*Extracted information*
-*-

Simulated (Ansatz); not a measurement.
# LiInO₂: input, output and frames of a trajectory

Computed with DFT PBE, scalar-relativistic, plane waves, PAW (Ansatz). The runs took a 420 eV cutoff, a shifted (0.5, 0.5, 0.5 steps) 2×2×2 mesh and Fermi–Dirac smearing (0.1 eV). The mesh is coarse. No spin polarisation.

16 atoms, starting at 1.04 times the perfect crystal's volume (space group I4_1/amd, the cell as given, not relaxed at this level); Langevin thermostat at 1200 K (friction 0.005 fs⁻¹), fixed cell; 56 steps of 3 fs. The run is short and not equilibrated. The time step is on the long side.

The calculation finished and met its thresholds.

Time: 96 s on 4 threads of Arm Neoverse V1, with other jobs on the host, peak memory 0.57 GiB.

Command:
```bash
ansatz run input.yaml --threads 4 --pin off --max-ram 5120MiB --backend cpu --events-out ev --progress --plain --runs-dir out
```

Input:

-*-

*Work item*
Beginning at the top of the data, please return every line until and including the line containing "# LiInO₂: input, output", copied exactly, and nothing past it.

*Reply*
Simulated (Ansatz); not a measurement.
# LiInO₂: input, output and frames of a trajectory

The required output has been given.